Given data
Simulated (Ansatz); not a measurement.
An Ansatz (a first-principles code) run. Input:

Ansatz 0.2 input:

Work item
Output each of the records exactly as it stands above.

Task answer
Simulated (Ansatz); not a measurement.
An Ansatz (a first-principles code) run. Input:

Ansatz 0.2 input:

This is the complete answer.